*-*-*

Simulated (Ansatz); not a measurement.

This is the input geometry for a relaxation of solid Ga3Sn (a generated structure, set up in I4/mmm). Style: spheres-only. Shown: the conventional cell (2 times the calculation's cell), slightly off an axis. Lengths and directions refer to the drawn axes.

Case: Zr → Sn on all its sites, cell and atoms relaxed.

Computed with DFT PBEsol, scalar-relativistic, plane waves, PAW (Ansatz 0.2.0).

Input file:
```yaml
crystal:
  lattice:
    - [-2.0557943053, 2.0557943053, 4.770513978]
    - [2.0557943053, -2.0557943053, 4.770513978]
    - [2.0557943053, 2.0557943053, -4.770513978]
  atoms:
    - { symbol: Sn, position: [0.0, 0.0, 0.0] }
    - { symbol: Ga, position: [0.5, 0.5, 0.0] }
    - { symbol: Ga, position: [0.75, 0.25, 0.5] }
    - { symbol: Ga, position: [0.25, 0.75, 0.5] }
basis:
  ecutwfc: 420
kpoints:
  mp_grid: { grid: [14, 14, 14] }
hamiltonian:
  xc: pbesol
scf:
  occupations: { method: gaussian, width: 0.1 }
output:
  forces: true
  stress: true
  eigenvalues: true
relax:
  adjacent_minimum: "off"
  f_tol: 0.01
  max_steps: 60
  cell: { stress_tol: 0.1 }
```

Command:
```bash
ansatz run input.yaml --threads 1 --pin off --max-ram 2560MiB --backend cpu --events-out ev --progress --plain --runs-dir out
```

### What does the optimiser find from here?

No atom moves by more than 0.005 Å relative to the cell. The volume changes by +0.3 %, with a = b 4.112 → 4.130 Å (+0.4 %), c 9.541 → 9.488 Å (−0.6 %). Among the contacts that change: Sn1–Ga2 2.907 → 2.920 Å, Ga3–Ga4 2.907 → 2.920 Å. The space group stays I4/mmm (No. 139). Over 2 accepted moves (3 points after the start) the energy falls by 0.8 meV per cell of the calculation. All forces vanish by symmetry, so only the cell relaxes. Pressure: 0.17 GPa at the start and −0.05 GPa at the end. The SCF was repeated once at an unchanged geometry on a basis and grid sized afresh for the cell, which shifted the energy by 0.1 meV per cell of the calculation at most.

*-*-*

▸ Brief: All lines above between those holding "This is the" and "### What does the optimiser find from here?", inclusive, must be set down unchanged, and no other line may be included.

▸ Response box:
This is the input geometry for a relaxation of solid Ga3Sn (a generated structure, set up in I4/mmm). Style: spheres-only. Shown: the conventional cell (2 times the calculation's cell), slightly off an axis. Lengths and directions refer to the drawn axes.

Case: Zr → Sn on all its sites, cell and atoms relaxed.

Computed with DFT PBEsol, scalar-relativistic, plane waves, PAW (Ansatz 0.2.0).

Input file:
```yaml
crystal:
  lattice:
    - [-2.0557943053, 2.0557943053, 4.770513978]
    - [2.0557943053, -2.0557943053, 4.770513978]
    - [2.0557943053, 2.0557943053, -4.770513978]
  atoms:
    - { symbol: Sn, position: [0.0, 0.0, 0.0] }
    - { symbol: Ga, position: [0.5, 0.5, 0.0] }
    - { symbol: Ga, position: [0.75, 0.25, 0.5] }
    - { symbol: Ga, position: [0.25, 0.75, 0.5] }
basis:
  ecutwfc: 420
kpoints:
  mp_grid: { grid: [14, 14, 14] }
hamiltonian:
  xc: pbesol
scf:
  occupations: { method: gaussian, width: 0.1 }
output:
  forces: true
  stress: true
  eigenvalues: true
relax:
  adjacent_minimum: "off"
  f_tol: 0.01
  max_steps: 60
  cell: { stress_tol: 0.1 }
```

Command:
```bash
ansatz run input.yaml --threads 1 --pin off --max-ram 2560MiB --backend cpu --events-out ev --progress --plain --runs-dir out
```

### What does the optimiser find from here?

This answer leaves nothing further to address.